ASSIGNMENT
Output nothing but the lines from the first line of the entries to the line with "on the effect?**", inclusive, exactly as they read.

INFORMATION GIVEN START

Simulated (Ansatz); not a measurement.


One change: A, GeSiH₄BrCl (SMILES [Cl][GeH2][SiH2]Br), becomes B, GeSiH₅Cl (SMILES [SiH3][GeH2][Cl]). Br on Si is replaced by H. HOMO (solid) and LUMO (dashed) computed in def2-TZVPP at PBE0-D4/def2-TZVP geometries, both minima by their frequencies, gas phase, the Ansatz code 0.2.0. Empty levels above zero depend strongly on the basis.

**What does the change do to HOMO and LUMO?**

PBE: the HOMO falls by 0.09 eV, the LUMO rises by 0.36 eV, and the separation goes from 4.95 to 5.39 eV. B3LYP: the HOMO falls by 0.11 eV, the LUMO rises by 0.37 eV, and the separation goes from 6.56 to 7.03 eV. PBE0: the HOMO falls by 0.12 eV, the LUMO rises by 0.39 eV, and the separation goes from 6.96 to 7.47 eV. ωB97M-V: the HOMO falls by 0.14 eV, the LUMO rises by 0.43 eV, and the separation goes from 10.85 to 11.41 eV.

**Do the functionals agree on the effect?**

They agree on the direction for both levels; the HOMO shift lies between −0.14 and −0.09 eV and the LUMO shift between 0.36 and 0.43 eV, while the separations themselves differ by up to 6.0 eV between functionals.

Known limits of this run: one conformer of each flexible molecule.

INFORMATION GIVEN END

ANSWER SPACE
Simulated (Ansatz); not a measurement.


One change: A, GeSiH₄BrCl (SMILES [Cl][GeH2][SiH2]Br), becomes B, GeSiH₅Cl (SMILES [SiH3][GeH2][Cl]). Br on Si is replaced by H. HOMO (solid) and LUMO (dashed) computed in def2-TZVPP at PBE0-D4/def2-TZVP geometries, both minima by their frequencies, gas phase, the Ansatz code 0.2.0. Empty levels above zero depend strongly on the basis.

**What does the change do to HOMO and LUMO?**

PBE: the HOMO falls by 0.09 eV, the LUMO rises by 0.36 eV, and the separation goes from 4.95 to 5.39 eV. B3LYP: the HOMO falls by 0.11 eV, the LUMO rises by 0.37 eV, and the separation goes from 6.56 to 7.03 eV. PBE0: the HOMO falls by 0.12 eV, the LUMO rises by 0.39 eV, and the separation goes from 6.96 to 7.47 eV. ωB97M-V: the HOMO falls by 0.14 eV, the LUMO rises by 0.43 eV, and the separation goes from 10.85 to 11.41 eV.

**Do the functionals agree on the effect?**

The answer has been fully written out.